+===+
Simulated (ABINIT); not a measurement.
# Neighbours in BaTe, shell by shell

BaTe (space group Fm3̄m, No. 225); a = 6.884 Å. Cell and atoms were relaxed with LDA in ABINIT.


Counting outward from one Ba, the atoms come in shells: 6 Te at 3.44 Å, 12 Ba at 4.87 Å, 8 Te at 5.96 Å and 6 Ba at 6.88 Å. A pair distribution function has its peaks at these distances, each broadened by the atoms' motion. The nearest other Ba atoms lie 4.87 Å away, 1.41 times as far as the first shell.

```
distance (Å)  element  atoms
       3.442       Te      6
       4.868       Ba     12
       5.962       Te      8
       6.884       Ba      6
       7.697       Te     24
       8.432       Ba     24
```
+===+

* Work item
Reproduce the listing above precisely.

* Expected answer
Simulated (ABINIT); not a measurement.
# Neighbours in BaTe, shell by shell

BaTe (space group Fm3̄m, No. 225); a = 6.884 Å. Cell and atoms were relaxed with LDA in ABINIT.


Counting outward from one Ba, the atoms come in shells: 6 Te at 3.44 Å, 12 Ba at 4.87 Å, 8 Te at 5.96 Å and 6 Ba at 6.88 Å. A pair distribution function has its peaks at these distances, each broadened by the atoms' motion. The nearest other Ba atoms lie 4.87 Å away, 1.41 times as far as the first shell.

```
distance (Å)  element  atoms
       3.442       Te      6
       4.868       Ba     12
       5.962       Te      8
       6.884       Ba      6
       7.697       Te     24
       8.432       Ba     24
```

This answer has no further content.